Start of Data listing

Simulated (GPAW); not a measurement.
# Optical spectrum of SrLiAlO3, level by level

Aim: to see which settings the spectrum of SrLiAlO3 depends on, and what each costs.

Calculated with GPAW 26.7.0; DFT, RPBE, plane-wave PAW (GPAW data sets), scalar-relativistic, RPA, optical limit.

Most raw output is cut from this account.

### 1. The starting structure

End of Data listing

• Requirement
Beginning at the top of the records above, transcribe each line exactly up to and including the line that holds "Most raw output is cut from this account.".

• Task solution
Simulated (GPAW); not a measurement.
# Optical spectrum of SrLiAlO3, level by level

Aim: to see which settings the spectrum of SrLiAlO3 depends on, and what each costs.

Calculated with GPAW 26.7.0; DFT, RPBE, plane-wave PAW (GPAW data sets), scalar-relativistic, RPA, optical limit.

Most raw output is cut from this account.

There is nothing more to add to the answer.